Reproduce, character for character, the entries from their opening line through the line with "mesh: 5 × 5 × 7".

| INFORMATION PROVIDED |
##########
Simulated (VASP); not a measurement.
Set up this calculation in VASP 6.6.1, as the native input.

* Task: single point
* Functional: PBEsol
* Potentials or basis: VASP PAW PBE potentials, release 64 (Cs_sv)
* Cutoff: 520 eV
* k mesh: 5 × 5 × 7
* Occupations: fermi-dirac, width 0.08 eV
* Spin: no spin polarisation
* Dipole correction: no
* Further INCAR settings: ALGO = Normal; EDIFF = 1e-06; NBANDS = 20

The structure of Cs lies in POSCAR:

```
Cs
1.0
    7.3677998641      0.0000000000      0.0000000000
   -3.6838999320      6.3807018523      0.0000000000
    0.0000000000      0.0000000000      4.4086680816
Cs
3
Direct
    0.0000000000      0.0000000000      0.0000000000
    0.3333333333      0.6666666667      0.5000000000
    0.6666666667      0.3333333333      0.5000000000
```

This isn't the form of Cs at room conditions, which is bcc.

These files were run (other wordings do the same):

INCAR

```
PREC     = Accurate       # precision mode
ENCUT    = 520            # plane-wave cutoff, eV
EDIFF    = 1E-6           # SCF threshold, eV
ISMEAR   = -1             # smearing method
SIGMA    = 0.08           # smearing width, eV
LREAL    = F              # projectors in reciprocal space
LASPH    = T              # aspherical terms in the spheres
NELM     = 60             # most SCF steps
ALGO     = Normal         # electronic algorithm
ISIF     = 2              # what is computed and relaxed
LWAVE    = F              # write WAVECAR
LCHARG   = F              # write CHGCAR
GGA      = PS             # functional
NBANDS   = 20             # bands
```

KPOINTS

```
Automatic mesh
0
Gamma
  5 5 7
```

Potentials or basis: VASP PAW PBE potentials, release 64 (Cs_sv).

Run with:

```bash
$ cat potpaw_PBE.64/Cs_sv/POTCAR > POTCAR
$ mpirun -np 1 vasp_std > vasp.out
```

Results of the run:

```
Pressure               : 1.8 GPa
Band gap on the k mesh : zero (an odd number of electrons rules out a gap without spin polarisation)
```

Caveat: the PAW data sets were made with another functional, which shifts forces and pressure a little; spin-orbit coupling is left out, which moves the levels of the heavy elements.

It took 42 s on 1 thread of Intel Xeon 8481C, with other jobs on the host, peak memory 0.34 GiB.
##########

| RESPONSE |
Simulated (VASP); not a measurement.
Set up this calculation in VASP 6.6.1, as the native input.

* Task: single point
* Functional: PBEsol
* Potentials or basis: VASP PAW PBE potentials, release 64 (Cs_sv)
* Cutoff: 520 eV
* k mesh: 5 × 5 × 7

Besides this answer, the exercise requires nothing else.